(ASSIGNMENT) Look at the entries below and restate word for word the lines from the first through the one that has "VASP 6.6.1, plane".

(DATA LISTING)
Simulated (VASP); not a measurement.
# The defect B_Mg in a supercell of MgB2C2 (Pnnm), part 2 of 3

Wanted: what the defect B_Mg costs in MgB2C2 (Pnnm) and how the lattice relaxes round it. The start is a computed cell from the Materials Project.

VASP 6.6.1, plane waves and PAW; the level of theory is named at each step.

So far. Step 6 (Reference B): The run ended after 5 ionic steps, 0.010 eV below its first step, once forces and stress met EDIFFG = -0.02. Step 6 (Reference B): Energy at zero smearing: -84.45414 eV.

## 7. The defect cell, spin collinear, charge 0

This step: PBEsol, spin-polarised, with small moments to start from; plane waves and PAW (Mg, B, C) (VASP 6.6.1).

(TASK RESPONSE)
Simulated (VASP); not a measurement.
# The defect B_Mg in a supercell of MgB2C2 (Pnnm), part 2 of 3

Wanted: what the defect B_Mg costs in MgB2C2 (Pnnm) and how the lattice relaxes round it. The start is a computed cell from the Materials Project.

VASP 6.6.1, plane waves and PAW; the level of theory is named at each step.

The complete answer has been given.